= Beginning of Section =

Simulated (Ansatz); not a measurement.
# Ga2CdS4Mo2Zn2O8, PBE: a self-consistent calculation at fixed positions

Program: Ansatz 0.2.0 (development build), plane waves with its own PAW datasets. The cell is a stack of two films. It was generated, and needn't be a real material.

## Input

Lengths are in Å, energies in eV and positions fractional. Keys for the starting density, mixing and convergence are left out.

= End of Section =

• _Work instruction_: Once more, write all of the records exactly as given.

• _Result_:
Simulated (Ansatz); not a measurement.
# Ga2CdS4Mo2Zn2O8, PBE: a self-consistent calculation at fixed positions

Program: Ansatz 0.2.0 (development build), plane waves with its own PAW datasets. The cell is a stack of two films. It was generated, and needn't be a real material.

## Input

Lengths are in Å, energies in eV and positions fractional. Keys for the starting density, mixing and convergence are left out.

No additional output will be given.